▸ Exercise:
Output all records exactly.

▸ Extracted material:
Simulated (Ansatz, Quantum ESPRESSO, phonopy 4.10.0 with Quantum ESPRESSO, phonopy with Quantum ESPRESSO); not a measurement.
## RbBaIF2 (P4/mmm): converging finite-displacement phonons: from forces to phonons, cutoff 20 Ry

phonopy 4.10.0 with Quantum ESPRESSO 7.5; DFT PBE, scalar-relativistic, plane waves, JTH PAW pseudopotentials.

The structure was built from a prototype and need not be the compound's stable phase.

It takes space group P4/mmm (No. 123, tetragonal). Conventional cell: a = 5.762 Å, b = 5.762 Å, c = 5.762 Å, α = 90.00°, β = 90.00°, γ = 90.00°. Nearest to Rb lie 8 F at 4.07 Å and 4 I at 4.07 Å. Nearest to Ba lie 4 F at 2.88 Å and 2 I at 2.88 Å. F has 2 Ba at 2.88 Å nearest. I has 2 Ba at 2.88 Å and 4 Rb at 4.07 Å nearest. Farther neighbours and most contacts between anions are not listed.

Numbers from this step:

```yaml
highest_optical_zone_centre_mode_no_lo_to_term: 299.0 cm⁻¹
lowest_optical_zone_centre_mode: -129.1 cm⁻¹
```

▸ Expected answer:
Simulated (Ansatz, Quantum ESPRESSO, phonopy 4.10.0 with Quantum ESPRESSO, phonopy with Quantum ESPRESSO); not a measurement.
## RbBaIF2 (P4/mmm): converging finite-displacement phonons: from forces to phonons, cutoff 20 Ry

phonopy 4.10.0 with Quantum ESPRESSO 7.5; DFT PBE, scalar-relativistic, plane waves, JTH PAW pseudopotentials.

The structure was built from a prototype and need not be the compound's stable phase.

It takes space group P4/mmm (No. 123, tetragonal). Conventional cell: a = 5.762 Å, b = 5.762 Å, c = 5.762 Å, α = 90.00°, β = 90.00°, γ = 90.00°. Nearest to Rb lie 8 F at 4.07 Å and 4 I at 4.07 Å. Nearest to Ba lie 4 F at 2.88 Å and 2 I at 2.88 Å. F has 2 Ba at 2.88 Å nearest. I has 2 Ba at 2.88 Å and 4 Rb at 4.07 Å nearest. Farther neighbours and most contacts between anions are not listed.

Numbers from this step:

```yaml
highest_optical_zone_centre_mode_no_lo_to_term: 299.0 cm⁻¹
lowest_optical_zone_centre_mode: -129.1 cm⁻¹
```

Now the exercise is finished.